### [Brief]
Could you retype all of the entries below word for word?

++++++++++++++++++++

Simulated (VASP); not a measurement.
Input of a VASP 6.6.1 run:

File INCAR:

++++++++++++++++++++

### [Written reply]
Simulated (VASP); not a measurement.
Input of a VASP 6.6.1 run:

File INCAR:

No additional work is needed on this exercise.